─── Listed records

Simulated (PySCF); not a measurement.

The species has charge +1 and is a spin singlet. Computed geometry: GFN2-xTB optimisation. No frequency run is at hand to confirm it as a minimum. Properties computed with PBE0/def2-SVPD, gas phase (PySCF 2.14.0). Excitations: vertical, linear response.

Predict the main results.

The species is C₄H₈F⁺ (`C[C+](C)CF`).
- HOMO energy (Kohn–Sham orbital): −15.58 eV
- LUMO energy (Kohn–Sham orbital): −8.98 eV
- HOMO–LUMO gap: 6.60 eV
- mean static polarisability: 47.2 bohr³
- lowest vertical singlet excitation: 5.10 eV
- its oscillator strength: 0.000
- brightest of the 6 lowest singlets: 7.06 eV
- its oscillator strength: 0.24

──────

Reproduce the records above exactly, from the first line through the line containing "The species is", and output nothing else.

Simulated (PySCF); not a measurement.

The species has charge +1 and is a spin singlet. Computed geometry: GFN2-xTB optimisation. No frequency run is at hand to confirm it as a minimum. Properties computed with PBE0/def2-SVPD, gas phase (PySCF 2.14.0). Excitations: vertical, linear response.

Predict the main results.

The species is C₄H₈F⁺ (`C[C+](C)CF`).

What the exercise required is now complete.